EXERCISE =
An exact repetition of all the entries that follow is required.

* * * *

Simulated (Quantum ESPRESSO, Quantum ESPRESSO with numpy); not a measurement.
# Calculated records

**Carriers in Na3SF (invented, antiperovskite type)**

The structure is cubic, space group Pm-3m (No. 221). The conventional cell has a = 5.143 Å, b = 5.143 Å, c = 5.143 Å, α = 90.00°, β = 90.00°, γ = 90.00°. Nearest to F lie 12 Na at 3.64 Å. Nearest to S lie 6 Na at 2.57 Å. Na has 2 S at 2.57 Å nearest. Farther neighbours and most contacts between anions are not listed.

* * * *

ANSWER BOX =
Simulated (Quantum ESPRESSO, Quantum ESPRESSO with numpy); not a measurement.
# Calculated records

**Carriers in Na3SF (invented, antiperovskite type)**

The structure is cubic, space group Pm-3m (No. 221). The conventional cell has a = 5.143 Å, b = 5.143 Å, c = 5.143 Å, α = 90.00°, β = 90.00°, γ = 90.00°. Nearest to F lie 12 Na at 3.64 Å. Nearest to S lie 6 Na at 2.57 Å. Na has 2 S at 2.57 Å nearest. Farther neighbours and most contacts between anions are not listed.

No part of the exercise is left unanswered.